Material provided:
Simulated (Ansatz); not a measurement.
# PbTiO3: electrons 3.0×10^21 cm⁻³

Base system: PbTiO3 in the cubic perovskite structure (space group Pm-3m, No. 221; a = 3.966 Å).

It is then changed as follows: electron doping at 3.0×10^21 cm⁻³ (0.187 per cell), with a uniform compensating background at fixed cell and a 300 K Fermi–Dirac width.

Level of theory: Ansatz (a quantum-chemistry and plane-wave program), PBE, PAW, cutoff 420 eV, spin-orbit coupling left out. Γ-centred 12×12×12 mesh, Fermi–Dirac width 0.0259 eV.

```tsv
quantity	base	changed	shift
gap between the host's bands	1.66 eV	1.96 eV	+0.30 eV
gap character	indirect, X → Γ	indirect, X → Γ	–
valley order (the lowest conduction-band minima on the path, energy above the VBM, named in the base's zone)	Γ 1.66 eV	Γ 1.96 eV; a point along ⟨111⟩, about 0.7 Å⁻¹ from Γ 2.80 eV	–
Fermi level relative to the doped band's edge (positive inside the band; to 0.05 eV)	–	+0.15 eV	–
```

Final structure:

Required action: Starting with the line with "# PbTiO3: electrons 3.0×10^21 cm⁻³" above and going on through the line with "It is then changed", transcribe every line exactly, both ends included, and add nothing.

Written solution:
# PbTiO3: electrons 3.0×10^21 cm⁻³

Base system: PbTiO3 in the cubic perovskite structure (space group Pm-3m, No. 221; a = 3.966 Å).

It is then changed as follows: electron doping at 3.0×10^21 cm⁻³ (0.187 per cell), with a uniform compensating background at fixed cell and a 300 K Fermi–Dirac width.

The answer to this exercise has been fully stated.